[Material shown — start]
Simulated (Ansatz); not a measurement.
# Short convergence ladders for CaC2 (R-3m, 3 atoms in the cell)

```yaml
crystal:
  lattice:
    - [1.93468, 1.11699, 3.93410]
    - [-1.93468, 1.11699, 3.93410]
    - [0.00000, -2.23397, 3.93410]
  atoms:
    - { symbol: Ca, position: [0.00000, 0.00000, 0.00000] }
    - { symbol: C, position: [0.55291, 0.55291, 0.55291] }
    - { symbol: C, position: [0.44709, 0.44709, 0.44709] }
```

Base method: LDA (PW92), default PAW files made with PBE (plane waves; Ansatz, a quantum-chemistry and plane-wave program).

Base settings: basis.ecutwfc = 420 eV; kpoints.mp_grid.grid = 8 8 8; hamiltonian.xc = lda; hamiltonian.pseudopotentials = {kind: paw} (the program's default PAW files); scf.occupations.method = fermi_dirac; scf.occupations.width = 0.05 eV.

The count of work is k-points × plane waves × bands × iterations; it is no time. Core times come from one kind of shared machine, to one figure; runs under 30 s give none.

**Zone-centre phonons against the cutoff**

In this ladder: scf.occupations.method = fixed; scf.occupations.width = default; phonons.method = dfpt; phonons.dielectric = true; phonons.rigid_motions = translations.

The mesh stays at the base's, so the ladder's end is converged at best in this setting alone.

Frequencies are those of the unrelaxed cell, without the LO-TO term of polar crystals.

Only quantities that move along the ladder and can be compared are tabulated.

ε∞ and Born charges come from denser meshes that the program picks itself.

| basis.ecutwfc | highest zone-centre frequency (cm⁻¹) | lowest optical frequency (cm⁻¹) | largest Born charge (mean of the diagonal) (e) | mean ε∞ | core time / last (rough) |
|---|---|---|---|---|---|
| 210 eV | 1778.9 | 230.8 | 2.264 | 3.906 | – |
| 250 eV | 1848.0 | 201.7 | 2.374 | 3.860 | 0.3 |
[Material shown — finish]

→ **Exercise**
Look above for the line with "last (rough) |" and the line with "2.264 | 3.906 | – |", and reproduce exactly those two lines plus every line between, nothing more.

→ **Solution**
| basis.ecutwfc | highest zone-centre frequency (cm⁻¹) | lowest optical frequency (cm⁻¹) | largest Born charge (mean of the diagonal) (e) | mean ε∞ | core time / last (rough) |
|---|---|---|---|---|---|
| 210 eV | 1778.9 | 230.8 | 2.264 | 3.906 | – |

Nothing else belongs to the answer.